- - - - -

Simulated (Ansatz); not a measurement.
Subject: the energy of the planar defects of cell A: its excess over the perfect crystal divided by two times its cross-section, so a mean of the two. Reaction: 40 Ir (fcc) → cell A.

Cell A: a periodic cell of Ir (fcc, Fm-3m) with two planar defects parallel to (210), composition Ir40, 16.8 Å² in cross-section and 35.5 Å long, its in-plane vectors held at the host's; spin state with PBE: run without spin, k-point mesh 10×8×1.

- - - - -

## [Work instruction]
Return, line for line and unchanged, the data from its first line through the line containing "Subject: the energy".

## [Exercise result]
Simulated (Ansatz); not a measurement.
Subject: the energy of the planar defects of cell A: its excess over the perfect crystal divided by two times its cross-section, so a mean of the two. Reaction: 40 Ir (fcc) → cell A.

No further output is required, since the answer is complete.